▶ [Data excerpts]
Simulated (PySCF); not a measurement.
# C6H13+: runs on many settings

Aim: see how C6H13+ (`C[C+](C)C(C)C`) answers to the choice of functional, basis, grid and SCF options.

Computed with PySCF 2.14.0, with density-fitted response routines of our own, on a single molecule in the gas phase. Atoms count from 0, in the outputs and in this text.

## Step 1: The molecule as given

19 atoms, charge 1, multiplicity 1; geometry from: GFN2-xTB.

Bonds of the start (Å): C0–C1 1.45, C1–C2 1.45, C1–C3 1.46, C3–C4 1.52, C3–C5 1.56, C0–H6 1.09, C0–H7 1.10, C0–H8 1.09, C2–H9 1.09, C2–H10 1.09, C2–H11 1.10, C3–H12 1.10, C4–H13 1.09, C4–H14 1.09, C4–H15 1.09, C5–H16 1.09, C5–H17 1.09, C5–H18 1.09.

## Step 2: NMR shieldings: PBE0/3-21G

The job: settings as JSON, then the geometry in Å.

▶ [Assignment]
Nothing but an exact copy of the lines from the start of the entries through the line containing "## Step 2: NMR shieldings: PBE0/3-21G" belongs in the response.

▶ [Expected answer]
Simulated (PySCF); not a measurement.
# C6H13+: runs on many settings

Aim: see how C6H13+ (`C[C+](C)C(C)C`) answers to the choice of functional, basis, grid and SCF options.

Computed with PySCF 2.14.0, with density-fitted response routines of our own, on a single molecule in the gas phase. Atoms count from 0, in the outputs and in this text.

## Step 1: The molecule as given

19 atoms, charge 1, multiplicity 1; geometry from: GFN2-xTB.

Bonds of the start (Å): C0–C1 1.45, C1–C2 1.45, C1–C3 1.46, C3–C4 1.52, C3–C5 1.56, C0–H6 1.09, C0–H7 1.10, C0–H8 1.09, C2–H9 1.09, C2–H10 1.09, C2–H11 1.10, C3–H12 1.10, C4–H13 1.09, C4–H14 1.09, C4–H15 1.09, C5–H16 1.09, C5–H17 1.09, C5–H18 1.09.

## Step 2: NMR shieldings: PBE0/3-21G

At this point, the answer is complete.